### EXERCISE DATA

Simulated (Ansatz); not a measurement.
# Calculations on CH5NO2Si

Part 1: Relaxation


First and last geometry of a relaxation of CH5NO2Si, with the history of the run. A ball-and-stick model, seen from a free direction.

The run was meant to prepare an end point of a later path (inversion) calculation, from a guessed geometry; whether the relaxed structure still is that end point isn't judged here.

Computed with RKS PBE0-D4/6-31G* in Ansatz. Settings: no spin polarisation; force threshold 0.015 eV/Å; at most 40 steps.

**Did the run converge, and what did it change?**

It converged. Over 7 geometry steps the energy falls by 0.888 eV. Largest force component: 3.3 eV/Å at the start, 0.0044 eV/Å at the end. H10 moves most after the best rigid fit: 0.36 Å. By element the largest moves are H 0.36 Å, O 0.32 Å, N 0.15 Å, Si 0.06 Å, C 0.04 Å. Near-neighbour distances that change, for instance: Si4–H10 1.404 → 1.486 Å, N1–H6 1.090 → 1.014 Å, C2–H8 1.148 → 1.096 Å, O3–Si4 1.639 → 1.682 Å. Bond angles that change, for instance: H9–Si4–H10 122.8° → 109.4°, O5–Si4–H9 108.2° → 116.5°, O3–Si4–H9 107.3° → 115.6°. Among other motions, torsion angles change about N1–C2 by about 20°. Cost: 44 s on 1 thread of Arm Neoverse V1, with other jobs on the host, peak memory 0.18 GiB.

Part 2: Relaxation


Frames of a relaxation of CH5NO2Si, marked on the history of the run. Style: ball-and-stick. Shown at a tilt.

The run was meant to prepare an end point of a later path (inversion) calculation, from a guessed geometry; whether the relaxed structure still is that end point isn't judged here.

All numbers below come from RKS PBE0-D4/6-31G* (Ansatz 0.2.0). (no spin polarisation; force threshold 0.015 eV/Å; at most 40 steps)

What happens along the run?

######

• **ACTIVITY**
Would you print exactly and only the lines of the material above that run from the line with "It converged. Over" through the line with "Part 2: Relaxation", both included?

• **EXERCISE SOLUTION**
It converged. Over 7 geometry steps the energy falls by 0.888 eV. Largest force component: 3.3 eV/Å at the start, 0.0044 eV/Å at the end. H10 moves most after the best rigid fit: 0.36 Å. By element the largest moves are H 0.36 Å, O 0.32 Å, N 0.15 Å, Si 0.06 Å, C 0.04 Å. Near-neighbour distances that change, for instance: Si4–H10 1.404 → 1.486 Å, N1–H6 1.090 → 1.014 Å, C2–H8 1.148 → 1.096 Å, O3–Si4 1.639 → 1.682 Å. Bond angles that change, for instance: H9–Si4–H10 122.8° → 109.4°, O5–Si4–H9 108.2° → 116.5°, O3–Si4–H9 107.3° → 115.6°. Among other motions, torsion angles change about N1–C2 by about 20°. Cost: 44 s on 1 thread of Arm Neoverse V1, with other jobs on the host, peak memory 0.18 GiB.

Part 2: Relaxation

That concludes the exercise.